ASSIGNMENT:
Every entry must be reproduced word for word.

#### RECORDS SUPPLIED ####

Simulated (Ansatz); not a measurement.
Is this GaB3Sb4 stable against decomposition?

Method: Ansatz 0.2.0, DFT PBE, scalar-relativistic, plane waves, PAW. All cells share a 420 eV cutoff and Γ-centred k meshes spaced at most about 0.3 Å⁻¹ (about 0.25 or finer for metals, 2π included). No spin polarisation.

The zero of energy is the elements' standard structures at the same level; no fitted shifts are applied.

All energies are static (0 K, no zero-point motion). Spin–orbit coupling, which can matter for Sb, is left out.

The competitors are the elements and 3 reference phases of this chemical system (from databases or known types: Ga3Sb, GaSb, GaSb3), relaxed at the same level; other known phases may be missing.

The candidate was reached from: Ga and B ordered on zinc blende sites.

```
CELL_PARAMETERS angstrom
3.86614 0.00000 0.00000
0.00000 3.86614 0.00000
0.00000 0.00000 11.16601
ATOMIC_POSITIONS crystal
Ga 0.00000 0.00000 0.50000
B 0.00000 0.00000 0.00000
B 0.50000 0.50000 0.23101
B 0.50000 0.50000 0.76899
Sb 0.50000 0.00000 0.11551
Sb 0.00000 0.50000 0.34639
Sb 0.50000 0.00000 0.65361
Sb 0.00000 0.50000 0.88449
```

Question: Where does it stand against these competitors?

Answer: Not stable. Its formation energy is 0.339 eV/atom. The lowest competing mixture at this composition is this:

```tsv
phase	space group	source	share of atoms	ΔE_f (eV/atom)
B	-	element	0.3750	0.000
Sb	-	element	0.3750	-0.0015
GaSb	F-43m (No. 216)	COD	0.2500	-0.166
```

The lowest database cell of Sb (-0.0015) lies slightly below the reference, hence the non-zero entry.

####

WORKED SOLUTION:
Simulated (Ansatz); not a measurement.
Is this GaB3Sb4 stable against decomposition?

Method: Ansatz 0.2.0, DFT PBE, scalar-relativistic, plane waves, PAW. All cells share a 420 eV cutoff and Γ-centred k meshes spaced at most about 0.3 Å⁻¹ (about 0.25 or finer for metals, 2π included). No spin polarisation.

The zero of energy is the elements' standard structures at the same level; no fitted shifts are applied.

All energies are static (0 K, no zero-point motion). Spin–orbit coupling, which can matter for Sb, is left out.

The competitors are the elements and 3 reference phases of this chemical system (from databases or known types: Ga3Sb, GaSb, GaSb3), relaxed at the same level; other known phases may be missing.

The candidate was reached from: Ga and B ordered on zinc blende sites.

```
CELL_PARAMETERS angstrom
3.86614 0.00000 0.00000
0.00000 3.86614 0.00000
0.00000 0.00000 11.16601
ATOMIC_POSITIONS crystal
Ga 0.00000 0.00000 0.50000
B 0.00000 0.00000 0.00000
B 0.50000 0.50000 0.23101
B 0.50000 0.50000 0.76899
Sb 0.50000 0.00000 0.11551
Sb 0.00000 0.50000 0.34639
Sb 0.50000 0.00000 0.65361
Sb 0.00000 0.50000 0.88449
```

Question: Where does it stand against these competitors?

Answer: Not stable. Its formation energy is 0.339 eV/atom. The lowest competing mixture at this composition is this:

```tsv
phase	space group	source	share of atoms	ΔE_f (eV/atom)
B	-	element	0.3750	0.000
Sb	-	element	0.3750	-0.0015
GaSb	F-43m (No. 216)	COD	0.2500	-0.166
```

The lowest database cell of Sb (-0.0015) lies slightly below the reference, hence the non-zero entry.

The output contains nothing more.